◆ **Entries supplied**:
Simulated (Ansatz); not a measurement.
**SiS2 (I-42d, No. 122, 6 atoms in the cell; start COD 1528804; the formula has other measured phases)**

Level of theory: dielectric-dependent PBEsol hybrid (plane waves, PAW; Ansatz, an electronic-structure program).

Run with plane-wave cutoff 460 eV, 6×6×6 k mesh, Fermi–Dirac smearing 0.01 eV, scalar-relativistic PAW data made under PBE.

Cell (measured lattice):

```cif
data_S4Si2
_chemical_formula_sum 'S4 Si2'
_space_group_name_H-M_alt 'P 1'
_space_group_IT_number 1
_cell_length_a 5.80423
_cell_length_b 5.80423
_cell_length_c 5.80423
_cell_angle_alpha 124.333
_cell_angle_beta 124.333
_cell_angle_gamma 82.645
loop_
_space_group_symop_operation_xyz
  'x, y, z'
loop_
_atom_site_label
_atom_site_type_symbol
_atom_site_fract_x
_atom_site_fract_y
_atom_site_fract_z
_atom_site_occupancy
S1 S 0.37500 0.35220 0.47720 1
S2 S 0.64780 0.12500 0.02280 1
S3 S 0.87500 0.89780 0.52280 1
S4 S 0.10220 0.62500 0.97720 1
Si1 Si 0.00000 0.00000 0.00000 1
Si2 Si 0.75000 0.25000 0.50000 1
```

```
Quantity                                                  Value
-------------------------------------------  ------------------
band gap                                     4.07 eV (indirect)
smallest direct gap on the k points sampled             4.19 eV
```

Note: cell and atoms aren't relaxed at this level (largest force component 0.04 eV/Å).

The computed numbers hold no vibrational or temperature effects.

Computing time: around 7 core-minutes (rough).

◆ **Assignment**: Each line from the beginning of the entries to the line with "The computed numbers" must be repeated exactly, with both end lines kept and no other lines given.

◆ **Answer box**:
Simulated (Ansatz); not a measurement.
**SiS2 (I-42d, No. 122, 6 atoms in the cell; start COD 1528804; the formula has other measured phases)**

Level of theory: dielectric-dependent PBEsol hybrid (plane waves, PAW; Ansatz, an electronic-structure program).

Run with plane-wave cutoff 460 eV, 6×6×6 k mesh, Fermi–Dirac smearing 0.01 eV, scalar-relativistic PAW data made under PBE.

Cell (measured lattice):

```cif
data_S4Si2
_chemical_formula_sum 'S4 Si2'
_space_group_name_H-M_alt 'P 1'
_space_group_IT_number 1
_cell_length_a 5.80423
_cell_length_b 5.80423
_cell_length_c 5.80423
_cell_angle_alpha 124.333
_cell_angle_beta 124.333
_cell_angle_gamma 82.645
loop_
_space_group_symop_operation_xyz
  'x, y, z'
loop_
_atom_site_label
_atom_site_type_symbol
_atom_site_fract_x
_atom_site_fract_y
_atom_site_fract_z
_atom_site_occupancy
S1 S 0.37500 0.35220 0.47720 1
S2 S 0.64780 0.12500 0.02280 1
S3 S 0.87500 0.89780 0.52280 1
S4 S 0.10220 0.62500 0.97720 1
Si1 Si 0.00000 0.00000 0.00000 1
Si2 Si 0.75000 0.25000 0.50000 1
```

```
Quantity                                                  Value
-------------------------------------------  ------------------
band gap                                     4.07 eV (indirect)
smallest direct gap on the k points sampled             4.19 eV
```

Note: cell and atoms aren't relaxed at this level (largest force component 0.04 eV/Å).

The computed numbers hold no vibrational or temperature effects.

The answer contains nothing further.